→ Data:
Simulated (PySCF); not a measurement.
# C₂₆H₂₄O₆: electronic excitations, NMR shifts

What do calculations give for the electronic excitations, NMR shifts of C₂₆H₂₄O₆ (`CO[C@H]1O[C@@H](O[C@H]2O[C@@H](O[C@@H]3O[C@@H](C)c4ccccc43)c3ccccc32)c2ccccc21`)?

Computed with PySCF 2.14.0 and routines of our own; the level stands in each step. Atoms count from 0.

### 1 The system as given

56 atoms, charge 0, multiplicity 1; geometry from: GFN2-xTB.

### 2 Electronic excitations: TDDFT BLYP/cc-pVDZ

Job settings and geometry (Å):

→ Work instruction: Reproduce, word for word and in full, only the lines above that start at the line with "56 atoms, charge" and run through the line with "### 2 Electronic", both ends included.

→ Written answer:
56 atoms, charge 0, multiplicity 1; geometry from: GFN2-xTB.

### 2 Electronic excitations: TDDFT BLYP/cc-pVDZ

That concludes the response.